# Task item
Copy out exactly the lines from the first line of the material below through the line containing "It is one of", and nothing beyond them.

# Recorded data
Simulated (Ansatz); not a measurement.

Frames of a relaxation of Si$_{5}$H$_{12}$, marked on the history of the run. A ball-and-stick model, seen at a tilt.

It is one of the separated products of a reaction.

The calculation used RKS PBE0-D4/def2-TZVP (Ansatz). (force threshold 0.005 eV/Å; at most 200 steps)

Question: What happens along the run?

# Written solution
Simulated (Ansatz); not a measurement.

Frames of a relaxation of Si$_{5}$H$_{12}$, marked on the history of the run. A ball-and-stick model, seen at a tilt.

It is one of the separated products of a reaction.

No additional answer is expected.